**Assigned task**.
Set down the lines of the data exactly, starting at the first and stopping after the line containing "The run converges".

**Entries provided**.
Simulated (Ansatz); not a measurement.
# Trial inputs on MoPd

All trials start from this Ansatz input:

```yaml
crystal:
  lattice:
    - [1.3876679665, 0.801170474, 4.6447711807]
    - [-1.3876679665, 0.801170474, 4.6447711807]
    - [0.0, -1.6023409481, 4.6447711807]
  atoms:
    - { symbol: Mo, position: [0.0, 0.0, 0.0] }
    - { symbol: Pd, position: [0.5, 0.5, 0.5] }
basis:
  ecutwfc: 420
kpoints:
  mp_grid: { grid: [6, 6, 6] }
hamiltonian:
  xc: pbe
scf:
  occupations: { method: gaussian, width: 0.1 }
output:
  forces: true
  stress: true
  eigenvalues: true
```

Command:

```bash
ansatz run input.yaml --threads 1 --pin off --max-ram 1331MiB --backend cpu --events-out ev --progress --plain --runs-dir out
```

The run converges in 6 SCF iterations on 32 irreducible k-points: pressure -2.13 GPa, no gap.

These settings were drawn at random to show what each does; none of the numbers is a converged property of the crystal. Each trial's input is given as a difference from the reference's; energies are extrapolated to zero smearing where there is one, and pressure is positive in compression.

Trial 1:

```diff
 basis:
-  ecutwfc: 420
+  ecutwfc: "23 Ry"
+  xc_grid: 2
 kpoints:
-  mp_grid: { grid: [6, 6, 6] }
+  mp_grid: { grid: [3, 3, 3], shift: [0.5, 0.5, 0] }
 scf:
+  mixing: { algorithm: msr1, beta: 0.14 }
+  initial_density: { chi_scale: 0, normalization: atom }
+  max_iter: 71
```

**Exercise solution**.
Simulated (Ansatz); not a measurement.
# Trial inputs on MoPd

All trials start from this Ansatz input:

```yaml
crystal:
  lattice:
    - [1.3876679665, 0.801170474, 4.6447711807]
    - [-1.3876679665, 0.801170474, 4.6447711807]
    - [0.0, -1.6023409481, 4.6447711807]
  atoms:
    - { symbol: Mo, position: [0.0, 0.0, 0.0] }
    - { symbol: Pd, position: [0.5, 0.5, 0.5] }
basis:
  ecutwfc: 420
kpoints:
  mp_grid: { grid: [6, 6, 6] }
hamiltonian:
  xc: pbe
scf:
  occupations: { method: gaussian, width: 0.1 }
output:
  forces: true
  stress: true
  eigenvalues: true
```

Command:

```bash
ansatz run input.yaml --threads 1 --pin off --max-ram 1331MiB --backend cpu --events-out ev --progress --plain --runs-dir out
```

The run converges in 6 SCF iterations on 32 irreducible k-points: pressure -2.13 GPa, no gap.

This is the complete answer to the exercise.